------------------------

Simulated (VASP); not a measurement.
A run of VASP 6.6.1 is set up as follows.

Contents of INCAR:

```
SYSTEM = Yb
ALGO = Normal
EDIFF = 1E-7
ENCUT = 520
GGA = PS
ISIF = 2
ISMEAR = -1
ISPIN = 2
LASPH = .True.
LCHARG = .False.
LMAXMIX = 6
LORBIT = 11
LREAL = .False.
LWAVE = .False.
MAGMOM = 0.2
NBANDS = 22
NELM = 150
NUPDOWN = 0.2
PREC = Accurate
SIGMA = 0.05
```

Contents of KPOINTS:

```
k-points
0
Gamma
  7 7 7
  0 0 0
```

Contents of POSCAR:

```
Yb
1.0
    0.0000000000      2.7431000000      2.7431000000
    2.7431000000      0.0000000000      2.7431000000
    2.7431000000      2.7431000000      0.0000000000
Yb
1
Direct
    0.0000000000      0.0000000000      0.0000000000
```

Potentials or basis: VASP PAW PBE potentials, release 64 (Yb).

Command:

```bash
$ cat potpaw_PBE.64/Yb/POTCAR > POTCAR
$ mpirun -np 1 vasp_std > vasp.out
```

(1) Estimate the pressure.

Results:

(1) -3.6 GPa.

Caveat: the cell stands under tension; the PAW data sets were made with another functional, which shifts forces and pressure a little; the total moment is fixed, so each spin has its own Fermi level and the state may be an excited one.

------------------------

Assignment
Copy the records above exactly, from the first line through the line containing "(1) -3.6 GPa.", and include nothing else.

Problem solution
Simulated (VASP); not a measurement.
A run of VASP 6.6.1 is set up as follows.

Contents of INCAR:

```
SYSTEM = Yb
ALGO = Normal
EDIFF = 1E-7
ENCUT = 520
GGA = PS
ISIF = 2
ISMEAR = -1
ISPIN = 2
LASPH = .True.
LCHARG = .False.
LMAXMIX = 6
LORBIT = 11
LREAL = .False.
LWAVE = .False.
MAGMOM = 0.2
NBANDS = 22
NELM = 150
NUPDOWN = 0.2
PREC = Accurate
SIGMA = 0.05
```

Contents of KPOINTS:

```
k-points
0
Gamma
  7 7 7
  0 0 0
```

Contents of POSCAR:

```
Yb
1.0
    0.0000000000      2.7431000000      2.7431000000
    2.7431000000      0.0000000000      2.7431000000
    2.7431000000      2.7431000000      0.0000000000
Yb
1
Direct
    0.0000000000      0.0000000000      0.0000000000
```

Potentials or basis: VASP PAW PBE potentials, release 64 (Yb).

Command:

```bash
$ cat potpaw_PBE.64/Yb/POTCAR > POTCAR
$ mpirun -np 1 vasp_std > vasp.out
```

(1) Estimate the pressure.

Results:

(1) -3.6 GPa.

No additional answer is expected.